####

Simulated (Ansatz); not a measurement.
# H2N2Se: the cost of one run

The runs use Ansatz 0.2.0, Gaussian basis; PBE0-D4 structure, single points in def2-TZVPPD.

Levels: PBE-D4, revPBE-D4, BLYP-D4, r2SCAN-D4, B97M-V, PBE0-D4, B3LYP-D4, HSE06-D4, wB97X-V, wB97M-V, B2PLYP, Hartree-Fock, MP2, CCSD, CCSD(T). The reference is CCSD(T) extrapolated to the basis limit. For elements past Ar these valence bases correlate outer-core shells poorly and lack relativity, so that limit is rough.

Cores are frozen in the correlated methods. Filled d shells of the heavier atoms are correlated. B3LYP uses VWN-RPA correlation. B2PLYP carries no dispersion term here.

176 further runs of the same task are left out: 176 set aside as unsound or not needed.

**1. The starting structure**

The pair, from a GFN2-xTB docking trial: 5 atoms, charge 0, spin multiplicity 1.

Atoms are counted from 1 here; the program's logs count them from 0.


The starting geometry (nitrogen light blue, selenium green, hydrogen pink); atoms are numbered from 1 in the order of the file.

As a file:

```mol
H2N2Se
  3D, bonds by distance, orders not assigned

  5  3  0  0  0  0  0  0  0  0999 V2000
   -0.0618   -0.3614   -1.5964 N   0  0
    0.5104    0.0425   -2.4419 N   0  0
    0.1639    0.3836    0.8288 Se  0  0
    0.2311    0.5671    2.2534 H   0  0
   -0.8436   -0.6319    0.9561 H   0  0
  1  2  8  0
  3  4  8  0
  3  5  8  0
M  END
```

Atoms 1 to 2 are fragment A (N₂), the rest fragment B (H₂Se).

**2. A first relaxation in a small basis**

####

- Requirement -
Your task is to quote the lines above, beginning with the first and ending with the one that holds "The runs use".

- Task answer -
Simulated (Ansatz); not a measurement.
# H2N2Se: the cost of one run

The runs use Ansatz 0.2.0, Gaussian basis; PBE0-D4 structure, single points in def2-TZVPPD.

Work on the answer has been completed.